===== RECORDED INFORMATION

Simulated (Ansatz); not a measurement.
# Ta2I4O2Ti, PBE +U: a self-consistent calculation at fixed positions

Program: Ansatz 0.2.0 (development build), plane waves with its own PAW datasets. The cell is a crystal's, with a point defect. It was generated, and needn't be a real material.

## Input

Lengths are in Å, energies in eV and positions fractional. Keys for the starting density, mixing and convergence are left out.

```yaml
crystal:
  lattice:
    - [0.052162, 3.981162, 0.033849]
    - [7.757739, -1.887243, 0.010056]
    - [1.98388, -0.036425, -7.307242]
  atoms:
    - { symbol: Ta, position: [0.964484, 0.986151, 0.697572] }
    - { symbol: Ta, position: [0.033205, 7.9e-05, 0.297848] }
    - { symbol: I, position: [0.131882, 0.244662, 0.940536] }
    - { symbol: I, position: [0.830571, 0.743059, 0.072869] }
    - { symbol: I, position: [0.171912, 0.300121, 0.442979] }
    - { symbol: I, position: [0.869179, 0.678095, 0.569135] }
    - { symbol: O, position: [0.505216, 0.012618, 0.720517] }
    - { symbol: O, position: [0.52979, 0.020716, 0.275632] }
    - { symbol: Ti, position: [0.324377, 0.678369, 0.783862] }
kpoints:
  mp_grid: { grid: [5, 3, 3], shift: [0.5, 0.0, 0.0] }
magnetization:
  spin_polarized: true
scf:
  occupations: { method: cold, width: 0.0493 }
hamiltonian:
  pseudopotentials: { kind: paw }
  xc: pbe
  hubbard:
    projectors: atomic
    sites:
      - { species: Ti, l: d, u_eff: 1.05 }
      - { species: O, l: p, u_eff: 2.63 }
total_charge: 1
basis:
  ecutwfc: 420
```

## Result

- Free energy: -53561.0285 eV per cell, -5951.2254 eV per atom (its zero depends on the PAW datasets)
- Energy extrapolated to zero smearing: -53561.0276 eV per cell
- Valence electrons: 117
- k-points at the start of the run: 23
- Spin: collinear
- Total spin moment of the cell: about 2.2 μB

==========

» ASSIGNMENT
Write out only the lines from the very start of the entries above to the line that includes "- Spin: collinear", both ends included, each one unchanged.

» TASK ANSWER
Simulated (Ansatz); not a measurement.
# Ta2I4O2Ti, PBE +U: a self-consistent calculation at fixed positions

Program: Ansatz 0.2.0 (development build), plane waves with its own PAW datasets. The cell is a crystal's, with a point defect. It was generated, and needn't be a real material.

## Input

Lengths are in Å, energies in eV and positions fractional. Keys for the starting density, mixing and convergence are left out.

```yaml
crystal:
  lattice:
    - [0.052162, 3.981162, 0.033849]
    - [7.757739, -1.887243, 0.010056]
    - [1.98388, -0.036425, -7.307242]
  atoms:
    - { symbol: Ta, position: [0.964484, 0.986151, 0.697572] }
    - { symbol: Ta, position: [0.033205, 7.9e-05, 0.297848] }
    - { symbol: I, position: [0.131882, 0.244662, 0.940536] }
    - { symbol: I, position: [0.830571, 0.743059, 0.072869] }
    - { symbol: I, position: [0.171912, 0.300121, 0.442979] }
    - { symbol: I, position: [0.869179, 0.678095, 0.569135] }
    - { symbol: O, position: [0.505216, 0.012618, 0.720517] }
    - { symbol: O, position: [0.52979, 0.020716, 0.275632] }
    - { symbol: Ti, position: [0.324377, 0.678369, 0.783862] }
kpoints:
  mp_grid: { grid: [5, 3, 3], shift: [0.5, 0.0, 0.0] }
magnetization:
  spin_polarized: true
scf:
  occupations: { method: cold, width: 0.0493 }
hamiltonian:
  pseudopotentials: { kind: paw }
  xc: pbe
  hubbard:
    projectors: atomic
    sites:
      - { species: Ti, l: d, u_eff: 1.05 }
      - { species: O, l: p, u_eff: 2.63 }
total_charge: 1
basis:
  ecutwfc: 420
```

## Result

- Free energy: -53561.0285 eV per cell, -5951.2254 eV per atom (its zero depends on the PAW datasets)
- Energy extrapolated to zero smearing: -53561.0276 eV per cell
- Valence electrons: 117
- k-points at the start of the run: 23
- Spin: collinear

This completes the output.